* Work instruction: Transcribe each entry so that it matches the original exactly.

* Excerpted records:
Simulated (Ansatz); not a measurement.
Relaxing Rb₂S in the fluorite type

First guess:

* Written response:
Simulated (Ansatz); not a measurement.
Relaxing Rb₂S in the fluorite type

First guess:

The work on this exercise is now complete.